### SUPPLIED MATERIAL
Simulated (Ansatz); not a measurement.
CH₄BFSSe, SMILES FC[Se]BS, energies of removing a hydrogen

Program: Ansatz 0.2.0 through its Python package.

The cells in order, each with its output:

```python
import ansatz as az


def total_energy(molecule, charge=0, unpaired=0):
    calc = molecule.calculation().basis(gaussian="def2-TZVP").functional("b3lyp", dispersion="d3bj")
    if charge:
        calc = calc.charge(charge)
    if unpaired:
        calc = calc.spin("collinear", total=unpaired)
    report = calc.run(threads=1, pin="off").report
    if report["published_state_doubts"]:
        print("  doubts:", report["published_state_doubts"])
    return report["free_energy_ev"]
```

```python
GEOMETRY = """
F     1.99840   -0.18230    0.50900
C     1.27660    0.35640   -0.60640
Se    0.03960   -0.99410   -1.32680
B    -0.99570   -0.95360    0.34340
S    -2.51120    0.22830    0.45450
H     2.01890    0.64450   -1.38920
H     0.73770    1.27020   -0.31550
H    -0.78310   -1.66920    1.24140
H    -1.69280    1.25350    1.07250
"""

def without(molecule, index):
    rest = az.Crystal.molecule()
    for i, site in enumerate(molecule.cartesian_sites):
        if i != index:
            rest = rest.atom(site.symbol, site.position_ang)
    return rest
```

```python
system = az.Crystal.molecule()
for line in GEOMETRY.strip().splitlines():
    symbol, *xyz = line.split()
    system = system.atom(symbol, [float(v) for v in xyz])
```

### ASSIGNED TASK
Word for word, transcribe all of the material.

### EXERCISE OUTPUT
Simulated (Ansatz); not a measurement.
CH₄BFSSe, SMILES FC[Se]BS, energies of removing a hydrogen

Program: Ansatz 0.2.0 through its Python package.

The cells in order, each with its output:

```python
import ansatz as az


def total_energy(molecule, charge=0, unpaired=0):
    calc = molecule.calculation().basis(gaussian="def2-TZVP").functional("b3lyp", dispersion="d3bj")
    if charge:
        calc = calc.charge(charge)
    if unpaired:
        calc = calc.spin("collinear", total=unpaired)
    report = calc.run(threads=1, pin="off").report
    if report["published_state_doubts"]:
        print("  doubts:", report["published_state_doubts"])
    return report["free_energy_ev"]
```

```python
GEOMETRY = """
F     1.99840   -0.18230    0.50900
C     1.27660    0.35640   -0.60640
Se    0.03960   -0.99410   -1.32680
B    -0.99570   -0.95360    0.34340
S    -2.51120    0.22830    0.45450
H     2.01890    0.64450   -1.38920
H     0.73770    1.27020   -0.31550
H    -0.78310   -1.66920    1.24140
H    -1.69280    1.25350    1.07250
"""

def without(molecule, index):
    rest = az.Crystal.molecule()
    for i, site in enumerate(molecule.cartesian_sites):
        if i != index:
            rest = rest.atom(site.symbol, site.position_ang)
    return rest
```

```python
system = az.Crystal.molecule()
for line in GEOMETRY.strip().splitlines():
    symbol, *xyz = line.split()
    system = system.atom(symbol, [float(v) for v in xyz])
```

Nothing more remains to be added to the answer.